(Exercise) Would you repeat every line below exactly, please?

(Provided information)
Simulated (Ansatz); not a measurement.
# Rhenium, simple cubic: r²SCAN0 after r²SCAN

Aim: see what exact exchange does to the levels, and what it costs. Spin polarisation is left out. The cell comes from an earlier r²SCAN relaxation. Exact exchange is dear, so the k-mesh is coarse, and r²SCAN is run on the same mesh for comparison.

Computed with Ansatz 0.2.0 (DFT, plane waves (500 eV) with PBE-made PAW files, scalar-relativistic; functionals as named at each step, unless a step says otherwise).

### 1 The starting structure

(Exercise output)
Simulated (Ansatz); not a measurement.
# Rhenium, simple cubic: r²SCAN0 after r²SCAN

Aim: see what exact exchange does to the levels, and what it costs. Spin polarisation is left out. The cell comes from an earlier r²SCAN relaxation. Exact exchange is dear, so the k-mesh is coarse, and r²SCAN is run on the same mesh for comparison.

Computed with Ansatz 0.2.0 (DFT, plane waves (500 eV) with PBE-made PAW files, scalar-relativistic; functionals as named at each step, unless a step says otherwise).

### 1 The starting structure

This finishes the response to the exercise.